### Work request
Repeat exactly the lines from the start of the records below through the line that contains "### Step 1. The system as given", including both.

### The data

• • • •

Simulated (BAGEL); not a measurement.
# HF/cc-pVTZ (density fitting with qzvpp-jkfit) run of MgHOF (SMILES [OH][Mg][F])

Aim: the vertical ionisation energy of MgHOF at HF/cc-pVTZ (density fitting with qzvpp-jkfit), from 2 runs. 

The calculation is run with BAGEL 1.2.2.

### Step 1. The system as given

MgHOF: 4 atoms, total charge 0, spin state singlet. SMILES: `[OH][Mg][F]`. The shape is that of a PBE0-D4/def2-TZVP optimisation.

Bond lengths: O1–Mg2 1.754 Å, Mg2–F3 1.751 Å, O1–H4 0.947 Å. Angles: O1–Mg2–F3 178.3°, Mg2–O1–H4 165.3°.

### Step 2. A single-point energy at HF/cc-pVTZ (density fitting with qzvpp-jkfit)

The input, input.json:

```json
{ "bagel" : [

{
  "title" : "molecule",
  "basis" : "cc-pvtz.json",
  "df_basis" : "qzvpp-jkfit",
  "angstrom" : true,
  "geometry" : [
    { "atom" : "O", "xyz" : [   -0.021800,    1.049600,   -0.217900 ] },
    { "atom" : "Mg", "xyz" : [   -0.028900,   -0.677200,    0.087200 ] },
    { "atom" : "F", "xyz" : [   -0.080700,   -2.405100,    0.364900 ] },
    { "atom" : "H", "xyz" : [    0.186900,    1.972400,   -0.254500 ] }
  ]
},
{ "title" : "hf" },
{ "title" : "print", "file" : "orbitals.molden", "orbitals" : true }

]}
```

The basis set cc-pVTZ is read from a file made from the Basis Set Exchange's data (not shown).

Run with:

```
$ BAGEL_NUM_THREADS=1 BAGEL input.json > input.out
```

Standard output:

• • • •

### Written reply
Simulated (BAGEL); not a measurement.
# HF/cc-pVTZ (density fitting with qzvpp-jkfit) run of MgHOF (SMILES [OH][Mg][F])

Aim: the vertical ionisation energy of MgHOF at HF/cc-pVTZ (density fitting with qzvpp-jkfit), from 2 runs. 

The calculation is run with BAGEL 1.2.2.

### Step 1. The system as given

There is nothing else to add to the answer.